ACTIVITY
Please return the listing exactly, line for line.

RECORDED INFORMATION
◆ ◆ ◆
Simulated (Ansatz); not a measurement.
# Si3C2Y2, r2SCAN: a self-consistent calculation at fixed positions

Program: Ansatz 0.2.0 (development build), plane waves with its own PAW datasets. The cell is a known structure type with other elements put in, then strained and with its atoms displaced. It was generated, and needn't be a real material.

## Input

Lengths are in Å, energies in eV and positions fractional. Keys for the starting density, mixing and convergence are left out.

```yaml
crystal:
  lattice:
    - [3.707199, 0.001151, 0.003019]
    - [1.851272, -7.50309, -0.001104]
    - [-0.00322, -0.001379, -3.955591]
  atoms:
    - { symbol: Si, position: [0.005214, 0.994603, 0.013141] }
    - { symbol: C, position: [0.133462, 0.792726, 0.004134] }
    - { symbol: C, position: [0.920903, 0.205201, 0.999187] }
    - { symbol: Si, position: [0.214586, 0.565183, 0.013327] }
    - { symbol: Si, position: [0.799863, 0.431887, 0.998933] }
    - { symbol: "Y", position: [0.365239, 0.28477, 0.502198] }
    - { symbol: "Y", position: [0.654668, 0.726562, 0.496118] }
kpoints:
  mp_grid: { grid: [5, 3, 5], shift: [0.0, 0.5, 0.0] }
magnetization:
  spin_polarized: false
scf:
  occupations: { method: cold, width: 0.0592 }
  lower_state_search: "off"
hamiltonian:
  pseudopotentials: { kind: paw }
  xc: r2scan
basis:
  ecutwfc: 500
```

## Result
◆ ◆ ◆

RESPONSE AREA
Simulated (Ansatz); not a measurement.
# Si3C2Y2, r2SCAN: a self-consistent calculation at fixed positions

Program: Ansatz 0.2.0 (development build), plane waves with its own PAW datasets. The cell is a known structure type with other elements put in, then strained and with its atoms displaced. It was generated, and needn't be a real material.

## Input

Lengths are in Å, energies in eV and positions fractional. Keys for the starting density, mixing and convergence are left out.

```yaml
crystal:
  lattice:
    - [3.707199, 0.001151, 0.003019]
    - [1.851272, -7.50309, -0.001104]
    - [-0.00322, -0.001379, -3.955591]
  atoms:
    - { symbol: Si, position: [0.005214, 0.994603, 0.013141] }
    - { symbol: C, position: [0.133462, 0.792726, 0.004134] }
    - { symbol: C, position: [0.920903, 0.205201, 0.999187] }
    - { symbol: Si, position: [0.214586, 0.565183, 0.013327] }
    - { symbol: Si, position: [0.799863, 0.431887, 0.998933] }
    - { symbol: "Y", position: [0.365239, 0.28477, 0.502198] }
    - { symbol: "Y", position: [0.654668, 0.726562, 0.496118] }
kpoints:
  mp_grid: { grid: [5, 3, 5], shift: [0.0, 0.5, 0.0] }
magnetization:
  spin_polarized: false
scf:
  occupations: { method: cold, width: 0.0592 }
  lower_state_search: "off"
hamiltonian:
  pseudopotentials: { kind: paw }
  xc: r2scan
basis:
  ecutwfc: 500
```

## Result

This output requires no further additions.